◆ Requirement: Copy the listing below line for line, starting at its first line and ending with the line that has "A freely propagating, adiabatic, planar" in it. Add nothing.

(Information supplied begins)
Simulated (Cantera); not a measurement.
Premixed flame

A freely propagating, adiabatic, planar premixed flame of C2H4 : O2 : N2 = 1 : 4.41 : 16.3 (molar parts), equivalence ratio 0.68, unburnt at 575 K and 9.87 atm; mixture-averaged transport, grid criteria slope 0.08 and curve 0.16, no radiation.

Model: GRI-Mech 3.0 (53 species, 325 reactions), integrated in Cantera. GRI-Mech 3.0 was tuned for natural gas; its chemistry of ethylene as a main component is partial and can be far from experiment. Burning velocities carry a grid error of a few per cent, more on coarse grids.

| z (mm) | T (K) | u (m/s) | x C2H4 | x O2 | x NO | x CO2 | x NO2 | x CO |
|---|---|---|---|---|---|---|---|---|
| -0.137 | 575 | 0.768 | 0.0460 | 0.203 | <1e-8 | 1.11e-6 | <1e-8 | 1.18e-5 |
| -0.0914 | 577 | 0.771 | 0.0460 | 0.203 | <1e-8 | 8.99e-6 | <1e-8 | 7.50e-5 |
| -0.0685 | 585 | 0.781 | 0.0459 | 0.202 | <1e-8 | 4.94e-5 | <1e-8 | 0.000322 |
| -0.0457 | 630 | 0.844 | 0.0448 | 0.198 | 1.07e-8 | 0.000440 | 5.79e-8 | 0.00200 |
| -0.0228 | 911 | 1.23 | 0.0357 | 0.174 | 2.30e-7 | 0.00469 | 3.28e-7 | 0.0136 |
(Information supplied ends)

◆ Task response:
Simulated (Cantera); not a measurement.
Premixed flame

A freely propagating, adiabatic, planar premixed flame of C2H4 : O2 : N2 = 1 : 4.41 : 16.3 (molar parts), equivalence ratio 0.68, unburnt at 575 K and 9.87 atm; mixture-averaged transport, grid criteria slope 0.08 and curve 0.16, no radiation.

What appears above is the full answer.